::::::::

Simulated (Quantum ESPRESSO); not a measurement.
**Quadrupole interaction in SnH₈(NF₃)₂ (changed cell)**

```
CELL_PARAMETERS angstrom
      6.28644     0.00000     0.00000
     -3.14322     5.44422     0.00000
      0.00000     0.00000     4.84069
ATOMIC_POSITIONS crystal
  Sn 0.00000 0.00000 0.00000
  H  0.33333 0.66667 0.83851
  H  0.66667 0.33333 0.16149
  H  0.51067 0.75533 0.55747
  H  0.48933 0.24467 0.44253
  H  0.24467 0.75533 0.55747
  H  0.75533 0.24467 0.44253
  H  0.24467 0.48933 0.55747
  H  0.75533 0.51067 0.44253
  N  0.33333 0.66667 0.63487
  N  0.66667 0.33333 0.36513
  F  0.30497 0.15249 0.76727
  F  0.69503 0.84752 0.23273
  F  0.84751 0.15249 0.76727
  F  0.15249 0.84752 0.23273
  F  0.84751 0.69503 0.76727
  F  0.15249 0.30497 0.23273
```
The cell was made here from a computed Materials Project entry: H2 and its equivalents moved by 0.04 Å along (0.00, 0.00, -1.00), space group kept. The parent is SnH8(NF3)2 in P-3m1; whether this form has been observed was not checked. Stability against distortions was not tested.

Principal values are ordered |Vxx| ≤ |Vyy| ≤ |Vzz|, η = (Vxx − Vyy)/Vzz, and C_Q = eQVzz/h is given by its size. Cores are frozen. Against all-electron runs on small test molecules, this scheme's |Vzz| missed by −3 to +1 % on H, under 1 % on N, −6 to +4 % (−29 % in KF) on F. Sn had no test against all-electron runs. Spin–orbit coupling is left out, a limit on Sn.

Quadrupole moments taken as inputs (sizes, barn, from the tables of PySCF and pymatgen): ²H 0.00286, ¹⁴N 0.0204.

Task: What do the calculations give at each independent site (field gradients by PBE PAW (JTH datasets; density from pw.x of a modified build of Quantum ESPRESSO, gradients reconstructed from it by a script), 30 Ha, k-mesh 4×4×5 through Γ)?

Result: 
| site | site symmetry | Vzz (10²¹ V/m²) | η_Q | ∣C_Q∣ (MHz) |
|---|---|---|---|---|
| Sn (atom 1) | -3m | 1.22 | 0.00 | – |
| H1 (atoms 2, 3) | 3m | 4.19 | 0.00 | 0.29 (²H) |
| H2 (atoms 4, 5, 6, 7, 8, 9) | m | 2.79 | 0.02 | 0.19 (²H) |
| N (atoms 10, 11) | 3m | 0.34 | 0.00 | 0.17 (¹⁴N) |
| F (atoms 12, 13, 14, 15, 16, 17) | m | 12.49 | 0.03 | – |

::::::::

**EXERCISE**:
Everything above from the line with "η_Q | ∣C_Q∣ (MHz) |" to the line with "0.17 (¹⁴N) |", both included, must be repeated exactly, and nothing outside that range.

**ANSWER AREA**:
| site | site symmetry | Vzz (10²¹ V/m²) | η_Q | ∣C_Q∣ (MHz) |
|---|---|---|---|---|
| Sn (atom 1) | -3m | 1.22 | 0.00 | – |
| H1 (atoms 2, 3) | 3m | 4.19 | 0.00 | 0.29 (²H) |
| H2 (atoms 4, 5, 6, 7, 8, 9) | m | 2.79 | 0.02 | 0.19 (²H) |
| N (atoms 10, 11) | 3m | 0.34 | 0.00 | 0.17 (¹⁴N) |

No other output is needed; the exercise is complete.